**Dataset content**.
§
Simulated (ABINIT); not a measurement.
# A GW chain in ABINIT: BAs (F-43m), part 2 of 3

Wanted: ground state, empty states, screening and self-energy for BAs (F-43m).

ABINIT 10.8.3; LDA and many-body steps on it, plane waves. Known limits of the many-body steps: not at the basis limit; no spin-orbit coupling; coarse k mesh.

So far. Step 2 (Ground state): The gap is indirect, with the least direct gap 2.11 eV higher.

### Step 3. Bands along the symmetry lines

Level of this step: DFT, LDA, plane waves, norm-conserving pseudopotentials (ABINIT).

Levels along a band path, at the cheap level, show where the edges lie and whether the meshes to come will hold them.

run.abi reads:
§

**Assignment**. Every entry is to be repeated exactly as it stands.

**Your response**.
Simulated (ABINIT); not a measurement.
# A GW chain in ABINIT: BAs (F-43m), part 2 of 3

Wanted: ground state, empty states, screening and self-energy for BAs (F-43m).

ABINIT 10.8.3; LDA and many-body steps on it, plane waves. Known limits of the many-body steps: not at the basis limit; no spin-orbit coupling; coarse k mesh.

So far. Step 2 (Ground state): The gap is indirect, with the least direct gap 2.11 eV higher.

### Step 3. Bands along the symmetry lines

Level of this step: DFT, LDA, plane waves, norm-conserving pseudopotentials (ABINIT).

Levels along a band path, at the cheap level, show where the edges lie and whether the meshes to come will hold them.

run.abi reads:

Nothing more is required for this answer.